*** MATERIAL SUPPLIED ***
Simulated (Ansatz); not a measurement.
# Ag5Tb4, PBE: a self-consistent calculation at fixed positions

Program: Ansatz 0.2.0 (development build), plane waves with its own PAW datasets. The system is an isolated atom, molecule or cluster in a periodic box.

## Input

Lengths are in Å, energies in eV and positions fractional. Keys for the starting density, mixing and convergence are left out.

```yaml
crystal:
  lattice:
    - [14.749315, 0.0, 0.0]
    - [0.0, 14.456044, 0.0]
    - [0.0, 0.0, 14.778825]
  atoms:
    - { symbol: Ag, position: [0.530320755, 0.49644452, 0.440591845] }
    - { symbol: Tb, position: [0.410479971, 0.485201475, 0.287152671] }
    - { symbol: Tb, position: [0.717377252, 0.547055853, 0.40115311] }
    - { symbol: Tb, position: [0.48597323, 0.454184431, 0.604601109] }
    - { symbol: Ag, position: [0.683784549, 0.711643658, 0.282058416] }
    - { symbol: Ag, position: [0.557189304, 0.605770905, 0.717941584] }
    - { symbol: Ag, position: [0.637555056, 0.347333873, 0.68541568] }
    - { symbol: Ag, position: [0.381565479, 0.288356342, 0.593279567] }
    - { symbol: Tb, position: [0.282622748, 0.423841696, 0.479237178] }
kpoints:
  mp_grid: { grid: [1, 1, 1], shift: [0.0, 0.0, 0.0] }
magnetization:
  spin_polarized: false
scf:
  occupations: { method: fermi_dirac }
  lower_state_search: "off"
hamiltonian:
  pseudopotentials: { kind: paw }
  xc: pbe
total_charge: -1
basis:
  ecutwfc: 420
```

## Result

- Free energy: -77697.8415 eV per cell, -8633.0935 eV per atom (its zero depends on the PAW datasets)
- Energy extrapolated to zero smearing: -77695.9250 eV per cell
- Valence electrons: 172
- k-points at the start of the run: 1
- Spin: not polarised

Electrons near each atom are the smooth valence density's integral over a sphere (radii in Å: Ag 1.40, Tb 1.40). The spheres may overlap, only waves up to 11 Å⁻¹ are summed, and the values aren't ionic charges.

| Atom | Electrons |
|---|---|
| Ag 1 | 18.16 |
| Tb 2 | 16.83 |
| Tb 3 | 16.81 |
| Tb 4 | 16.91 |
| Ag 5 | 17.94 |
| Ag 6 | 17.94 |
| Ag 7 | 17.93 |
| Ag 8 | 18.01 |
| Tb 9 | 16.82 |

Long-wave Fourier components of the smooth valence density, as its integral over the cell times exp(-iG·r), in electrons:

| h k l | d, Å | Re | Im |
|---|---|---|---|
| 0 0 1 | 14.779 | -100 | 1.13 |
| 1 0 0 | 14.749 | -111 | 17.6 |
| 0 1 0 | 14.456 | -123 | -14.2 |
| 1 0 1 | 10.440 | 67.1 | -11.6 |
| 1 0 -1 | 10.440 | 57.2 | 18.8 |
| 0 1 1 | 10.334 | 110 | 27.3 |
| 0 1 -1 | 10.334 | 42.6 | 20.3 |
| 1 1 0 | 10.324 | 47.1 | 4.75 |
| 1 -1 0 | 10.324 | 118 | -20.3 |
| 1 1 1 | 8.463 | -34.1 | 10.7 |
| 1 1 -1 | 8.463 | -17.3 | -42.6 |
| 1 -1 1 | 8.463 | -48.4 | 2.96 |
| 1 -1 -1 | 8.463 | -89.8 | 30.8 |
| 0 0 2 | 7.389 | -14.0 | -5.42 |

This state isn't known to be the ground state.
*** End of MATERIAL SUPPLIED ***

• BRIEF: From the first line of the listing above through the line that contains "-123 | -14.2 |", retype every line exactly, and write nothing else.

• ANSWER SPACE:
Simulated (Ansatz); not a measurement.
# Ag5Tb4, PBE: a self-consistent calculation at fixed positions

Program: Ansatz 0.2.0 (development build), plane waves with its own PAW datasets. The system is an isolated atom, molecule or cluster in a periodic box.

## Input

Lengths are in Å, energies in eV and positions fractional. Keys for the starting density, mixing and convergence are left out.

```yaml
crystal:
  lattice:
    - [14.749315, 0.0, 0.0]
    - [0.0, 14.456044, 0.0]
    - [0.0, 0.0, 14.778825]
  atoms:
    - { symbol: Ag, position: [0.530320755, 0.49644452, 0.440591845] }
    - { symbol: Tb, position: [0.410479971, 0.485201475, 0.287152671] }
    - { symbol: Tb, position: [0.717377252, 0.547055853, 0.40115311] }
    - { symbol: Tb, position: [0.48597323, 0.454184431, 0.604601109] }
    - { symbol: Ag, position: [0.683784549, 0.711643658, 0.282058416] }
    - { symbol: Ag, position: [0.557189304, 0.605770905, 0.717941584] }
    - { symbol: Ag, position: [0.637555056, 0.347333873, 0.68541568] }
    - { symbol: Ag, position: [0.381565479, 0.288356342, 0.593279567] }
    - { symbol: Tb, position: [0.282622748, 0.423841696, 0.479237178] }
kpoints:
  mp_grid: { grid: [1, 1, 1], shift: [0.0, 0.0, 0.0] }
magnetization:
  spin_polarized: false
scf:
  occupations: { method: fermi_dirac }
  lower_state_search: "off"
hamiltonian:
  pseudopotentials: { kind: paw }
  xc: pbe
total_charge: -1
basis:
  ecutwfc: 420
```

## Result

- Free energy: -77697.8415 eV per cell, -8633.0935 eV per atom (its zero depends on the PAW datasets)
- Energy extrapolated to zero smearing: -77695.9250 eV per cell
- Valence electrons: 172
- k-points at the start of the run: 1
- Spin: not polarised

Electrons near each atom are the smooth valence density's integral over a sphere (radii in Å: Ag 1.40, Tb 1.40). The spheres may overlap, only waves up to 11 Å⁻¹ are summed, and the values aren't ionic charges.

| Atom | Electrons |
|---|---|
| Ag 1 | 18.16 |
| Tb 2 | 16.83 |
| Tb 3 | 16.81 |
| Tb 4 | 16.91 |
| Ag 5 | 17.94 |
| Ag 6 | 17.94 |
| Ag 7 | 17.93 |
| Ag 8 | 18.01 |
| Tb 9 | 16.82 |

Long-wave Fourier components of the smooth valence density, as its integral over the cell times exp(-iG·r), in electrons:

| h k l | d, Å | Re | Im |
|---|---|---|---|
| 0 0 1 | 14.779 | -100 | 1.13 |
| 1 0 0 | 14.749 | -111 | 17.6 |
| 0 1 0 | 14.456 | -123 | -14.2 |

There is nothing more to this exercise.